BRIEF » The whole listing below needs to be retyped without a single change.

GIVEN RECORDS »
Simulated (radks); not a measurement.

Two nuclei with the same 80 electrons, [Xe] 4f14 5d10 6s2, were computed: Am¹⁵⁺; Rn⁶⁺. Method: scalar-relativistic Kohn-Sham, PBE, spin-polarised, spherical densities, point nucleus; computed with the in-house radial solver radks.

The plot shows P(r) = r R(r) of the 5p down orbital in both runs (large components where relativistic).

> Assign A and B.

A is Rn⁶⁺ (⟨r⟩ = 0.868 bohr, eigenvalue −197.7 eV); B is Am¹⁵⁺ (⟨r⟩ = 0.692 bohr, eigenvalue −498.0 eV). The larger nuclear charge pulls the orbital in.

WORKED SOLUTION »
Simulated (radks); not a measurement.

Two nuclei with the same 80 electrons, [Xe] 4f14 5d10 6s2, were computed: Am¹⁵⁺; Rn⁶⁺. Method: scalar-relativistic Kohn-Sham, PBE, spin-polarised, spherical densities, point nucleus; computed with the in-house radial solver radks.

The plot shows P(r) = r R(r) of the 5p down orbital in both runs (large components where relativistic).

> Assign A and B.

A is Rn⁶⁺ (⟨r⟩ = 0.868 bohr, eigenvalue −197.7 eV); B is Am¹⁵⁺ (⟨r⟩ = 0.692 bohr, eigenvalue −498.0 eV). The larger nuclear charge pulls the orbital in.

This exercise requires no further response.